Material supplied:
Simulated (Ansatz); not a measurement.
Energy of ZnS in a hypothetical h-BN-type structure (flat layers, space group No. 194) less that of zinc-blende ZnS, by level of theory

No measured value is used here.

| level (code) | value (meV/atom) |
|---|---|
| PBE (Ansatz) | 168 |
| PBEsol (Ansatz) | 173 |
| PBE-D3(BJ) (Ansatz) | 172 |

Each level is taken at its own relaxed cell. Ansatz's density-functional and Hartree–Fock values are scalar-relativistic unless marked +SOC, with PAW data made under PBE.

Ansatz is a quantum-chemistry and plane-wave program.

Task item: Return all of the data above verbatim.

Response:
Simulated (Ansatz); not a measurement.
Energy of ZnS in a hypothetical h-BN-type structure (flat layers, space group No. 194) less that of zinc-blende ZnS, by level of theory

No measured value is used here.

| level (code) | value (meV/atom) |
|---|---|
| PBE (Ansatz) | 168 |
| PBEsol (Ansatz) | 173 |
| PBE-D3(BJ) (Ansatz) | 172 |

Each level is taken at its own relaxed cell. Ansatz's density-functional and Hartree–Fock values are scalar-relativistic unless marked +SOC, with PAW data made under PBE.

Ansatz is a quantum-chemistry and plane-wave program.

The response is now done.